• _Supplied entries_
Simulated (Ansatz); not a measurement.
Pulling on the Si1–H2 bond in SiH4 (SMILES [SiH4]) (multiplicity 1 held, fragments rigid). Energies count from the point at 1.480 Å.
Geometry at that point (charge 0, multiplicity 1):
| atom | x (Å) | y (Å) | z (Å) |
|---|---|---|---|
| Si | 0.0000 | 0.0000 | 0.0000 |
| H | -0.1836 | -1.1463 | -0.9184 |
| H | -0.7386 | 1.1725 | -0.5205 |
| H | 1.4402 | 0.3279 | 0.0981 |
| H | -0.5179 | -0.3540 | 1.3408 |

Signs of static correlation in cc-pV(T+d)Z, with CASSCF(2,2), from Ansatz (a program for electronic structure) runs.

• _Activity_
Only the lines from the first line of the records through the line with "-0.3540 | 1.3408 |" should be reproduced, exactly and with nothing added.

• _Answer area_
Simulated (Ansatz); not a measurement.
Pulling on the Si1–H2 bond in SiH4 (SMILES [SiH4]) (multiplicity 1 held, fragments rigid). Energies count from the point at 1.480 Å.
Geometry at that point (charge 0, multiplicity 1):
| atom | x (Å) | y (Å) | z (Å) |
|---|---|---|---|
| Si | 0.0000 | 0.0000 | 0.0000 |
| H | -0.1836 | -1.1463 | -0.9184 |
| H | -0.7386 | 1.1725 | -0.5205 |
| H | 1.4402 | 0.3279 | 0.0981 |
| H | -0.5179 | -0.3540 | 1.3408 |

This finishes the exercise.